→ **WORK INSTRUCTION**
Exactly reproduce the data from its first line through the line with "Relaxation of a", leaving out every line after it.

--- DATA RECORDS Enclosed Below ---

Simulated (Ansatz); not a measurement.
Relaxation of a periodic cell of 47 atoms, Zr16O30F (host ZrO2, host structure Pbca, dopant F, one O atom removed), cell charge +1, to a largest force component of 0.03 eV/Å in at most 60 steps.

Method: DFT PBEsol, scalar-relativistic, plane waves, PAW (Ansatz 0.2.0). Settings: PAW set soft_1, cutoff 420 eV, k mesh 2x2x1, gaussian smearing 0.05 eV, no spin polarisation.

--- End of Enclosed DATA RECORDS ---

→ **EXERCISE OUTPUT**
Simulated (Ansatz); not a measurement.
Relaxation of a periodic cell of 47 atoms, Zr16O30F (host ZrO2, host structure Pbca, dopant F, one O atom removed), cell charge +1, to a largest force component of 0.03 eV/Å in at most 60 steps.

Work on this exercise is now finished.